**Requirement:** Keeping each word and mark in place, write out the full listing once more.

**Dataset entries:**
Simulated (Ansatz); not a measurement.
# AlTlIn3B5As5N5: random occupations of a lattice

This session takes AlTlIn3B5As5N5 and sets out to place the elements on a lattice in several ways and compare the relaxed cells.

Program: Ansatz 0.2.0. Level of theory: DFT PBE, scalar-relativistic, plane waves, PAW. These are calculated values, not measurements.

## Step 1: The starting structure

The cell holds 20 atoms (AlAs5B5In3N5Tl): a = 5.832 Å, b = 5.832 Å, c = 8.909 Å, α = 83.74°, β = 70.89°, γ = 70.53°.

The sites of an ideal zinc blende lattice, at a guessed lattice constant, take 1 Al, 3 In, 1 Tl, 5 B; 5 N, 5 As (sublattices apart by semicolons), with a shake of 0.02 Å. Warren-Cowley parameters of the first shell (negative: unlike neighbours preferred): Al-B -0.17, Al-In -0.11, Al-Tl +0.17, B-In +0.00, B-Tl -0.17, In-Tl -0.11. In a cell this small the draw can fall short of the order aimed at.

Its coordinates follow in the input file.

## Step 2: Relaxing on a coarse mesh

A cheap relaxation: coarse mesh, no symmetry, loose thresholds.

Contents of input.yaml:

**Answer area:**
Simulated (Ansatz); not a measurement.
# AlTlIn3B5As5N5: random occupations of a lattice

This session takes AlTlIn3B5As5N5 and sets out to place the elements on a lattice in several ways and compare the relaxed cells.

Program: Ansatz 0.2.0. Level of theory: DFT PBE, scalar-relativistic, plane waves, PAW. These are calculated values, not measurements.

## Step 1: The starting structure

The cell holds 20 atoms (AlAs5B5In3N5Tl): a = 5.832 Å, b = 5.832 Å, c = 8.909 Å, α = 83.74°, β = 70.89°, γ = 70.53°.

The sites of an ideal zinc blende lattice, at a guessed lattice constant, take 1 Al, 3 In, 1 Tl, 5 B; 5 N, 5 As (sublattices apart by semicolons), with a shake of 0.02 Å. Warren-Cowley parameters of the first shell (negative: unlike neighbours preferred): Al-B -0.17, Al-In -0.11, Al-Tl +0.17, B-In +0.00, B-Tl -0.17, In-Tl -0.11. In a cell this small the draw can fall short of the order aimed at.

Its coordinates follow in the input file.

## Step 2: Relaxing on a coarse mesh

A cheap relaxation: coarse mesh, no symmetry, loose thresholds.

Contents of input.yaml:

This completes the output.